= Beginning of Section =
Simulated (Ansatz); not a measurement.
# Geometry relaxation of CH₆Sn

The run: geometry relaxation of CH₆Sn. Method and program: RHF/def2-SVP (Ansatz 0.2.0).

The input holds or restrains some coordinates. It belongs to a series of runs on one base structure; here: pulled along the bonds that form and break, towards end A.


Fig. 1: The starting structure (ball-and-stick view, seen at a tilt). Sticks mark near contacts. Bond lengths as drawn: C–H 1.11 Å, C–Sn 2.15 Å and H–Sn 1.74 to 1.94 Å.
= End of Section =

Action item: Exact repetition of every entry in the data is required.

Task solution:
Simulated (Ansatz); not a measurement.
# Geometry relaxation of CH₆Sn

The run: geometry relaxation of CH₆Sn. Method and program: RHF/def2-SVP (Ansatz 0.2.0).

The input holds or restrains some coordinates. It belongs to a series of runs on one base structure; here: pulled along the bonds that form and break, towards end A.


Fig. 1: The starting structure (ball-and-stick view, seen at a tilt). Sticks mark near contacts. Bond lengths as drawn: C–H 1.11 Å, C–Sn 2.15 Å and H–Sn 1.74 to 1.94 Å.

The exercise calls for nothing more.